Activity: Produce the full set of records below once more, exactly as they stand.

-------

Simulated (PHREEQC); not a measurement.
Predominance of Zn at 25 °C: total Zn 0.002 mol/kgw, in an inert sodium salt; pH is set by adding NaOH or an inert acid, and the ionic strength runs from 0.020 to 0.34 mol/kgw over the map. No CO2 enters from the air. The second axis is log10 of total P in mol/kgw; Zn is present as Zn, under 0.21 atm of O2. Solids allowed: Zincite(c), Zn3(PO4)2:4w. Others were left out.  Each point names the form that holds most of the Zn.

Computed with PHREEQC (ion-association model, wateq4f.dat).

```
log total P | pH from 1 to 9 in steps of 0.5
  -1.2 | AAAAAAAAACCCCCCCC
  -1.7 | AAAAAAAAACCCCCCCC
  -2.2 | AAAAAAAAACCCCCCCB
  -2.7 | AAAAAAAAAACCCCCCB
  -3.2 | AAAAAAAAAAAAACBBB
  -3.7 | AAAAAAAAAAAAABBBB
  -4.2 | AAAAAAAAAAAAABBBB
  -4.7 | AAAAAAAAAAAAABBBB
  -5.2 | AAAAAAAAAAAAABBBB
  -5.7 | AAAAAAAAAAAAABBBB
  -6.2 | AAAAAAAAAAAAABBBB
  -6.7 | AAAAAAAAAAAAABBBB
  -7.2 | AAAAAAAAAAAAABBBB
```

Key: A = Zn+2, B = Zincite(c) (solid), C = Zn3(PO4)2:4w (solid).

-------

Exercise solution:
Simulated (PHREEQC); not a measurement.
Predominance of Zn at 25 °C: total Zn 0.002 mol/kgw, in an inert sodium salt; pH is set by adding NaOH or an inert acid, and the ionic strength runs from 0.020 to 0.34 mol/kgw over the map. No CO2 enters from the air. The second axis is log10 of total P in mol/kgw; Zn is present as Zn, under 0.21 atm of O2. Solids allowed: Zincite(c), Zn3(PO4)2:4w. Others were left out.  Each point names the form that holds most of the Zn.

Computed with PHREEQC (ion-association model, wateq4f.dat).

```
log total P | pH from 1 to 9 in steps of 0.5
  -1.2 | AAAAAAAAACCCCCCCC
  -1.7 | AAAAAAAAACCCCCCCC
  -2.2 | AAAAAAAAACCCCCCCB
  -2.7 | AAAAAAAAAACCCCCCB
  -3.2 | AAAAAAAAAAAAACBBB
  -3.7 | AAAAAAAAAAAAABBBB
  -4.2 | AAAAAAAAAAAAABBBB
  -4.7 | AAAAAAAAAAAAABBBB
  -5.2 | AAAAAAAAAAAAABBBB
  -5.7 | AAAAAAAAAAAAABBBB
  -6.2 | AAAAAAAAAAAAABBBB
  -6.7 | AAAAAAAAAAAAABBBB
  -7.2 | AAAAAAAAAAAAABBBB
```

Key: A = Zn+2, B = Zincite(c) (solid), C = Zn3(PO4)2:4w (solid).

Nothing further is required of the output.